● ● ● ● ● ● ●
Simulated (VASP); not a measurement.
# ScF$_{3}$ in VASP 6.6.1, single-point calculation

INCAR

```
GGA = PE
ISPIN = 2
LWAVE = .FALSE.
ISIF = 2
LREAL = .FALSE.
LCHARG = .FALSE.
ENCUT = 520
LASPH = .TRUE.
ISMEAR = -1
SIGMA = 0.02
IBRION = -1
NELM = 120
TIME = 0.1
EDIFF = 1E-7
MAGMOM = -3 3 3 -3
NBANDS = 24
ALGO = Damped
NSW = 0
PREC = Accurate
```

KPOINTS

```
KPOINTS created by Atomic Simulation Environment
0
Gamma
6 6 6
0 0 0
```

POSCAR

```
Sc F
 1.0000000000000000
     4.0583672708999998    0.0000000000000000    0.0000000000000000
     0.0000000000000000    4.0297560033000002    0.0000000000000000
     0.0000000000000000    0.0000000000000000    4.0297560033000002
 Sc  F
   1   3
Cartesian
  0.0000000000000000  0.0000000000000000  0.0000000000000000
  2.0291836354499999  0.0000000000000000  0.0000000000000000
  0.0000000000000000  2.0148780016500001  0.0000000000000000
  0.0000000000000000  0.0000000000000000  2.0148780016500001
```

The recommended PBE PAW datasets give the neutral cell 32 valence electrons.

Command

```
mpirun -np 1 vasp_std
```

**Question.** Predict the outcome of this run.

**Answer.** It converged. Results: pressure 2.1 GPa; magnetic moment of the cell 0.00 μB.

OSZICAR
● ● ● ● ● ● ●

ACTION ITEM: Begin with the first line of the records and reproduce each line as is, ending with the line that holds "cell 0.00 μB.".

WRITTEN RESPONSE:
Simulated (VASP); not a measurement.
# ScF$_{3}$ in VASP 6.6.1, single-point calculation

INCAR

```
GGA = PE
ISPIN = 2
LWAVE = .FALSE.
ISIF = 2
LREAL = .FALSE.
LCHARG = .FALSE.
ENCUT = 520
LASPH = .TRUE.
ISMEAR = -1
SIGMA = 0.02
IBRION = -1
NELM = 120
TIME = 0.1
EDIFF = 1E-7
MAGMOM = -3 3 3 -3
NBANDS = 24
ALGO = Damped
NSW = 0
PREC = Accurate
```

KPOINTS

```
KPOINTS created by Atomic Simulation Environment
0
Gamma
6 6 6
0 0 0
```

POSCAR

```
Sc F
 1.0000000000000000
     4.0583672708999998    0.0000000000000000    0.0000000000000000
     0.0000000000000000    4.0297560033000002    0.0000000000000000
     0.0000000000000000    0.0000000000000000    4.0297560033000002
 Sc  F
   1   3
Cartesian
  0.0000000000000000  0.0000000000000000  0.0000000000000000
  2.0291836354499999  0.0000000000000000  0.0000000000000000
  0.0000000000000000  2.0148780016500001  0.0000000000000000
  0.0000000000000000  0.0000000000000000  2.0148780016500001
```

The recommended PBE PAW datasets give the neutral cell 32 valence electrons.

Command

```
mpirun -np 1 vasp_std
```

**Question.** Predict the outcome of this run.

**Answer.** It converged. Results: pressure 2.1 GPa; magnetic moment of the cell 0.00 μB.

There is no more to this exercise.